## EXERCISE DATA
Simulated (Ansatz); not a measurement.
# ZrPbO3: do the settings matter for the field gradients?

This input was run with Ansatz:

## ASSIGNMENT
An exact repeat of all the entries above is required.

## YOUR RESPONSE
Simulated (Ansatz); not a measurement.
# ZrPbO3: do the settings matter for the field gradients?

This input was run with Ansatz:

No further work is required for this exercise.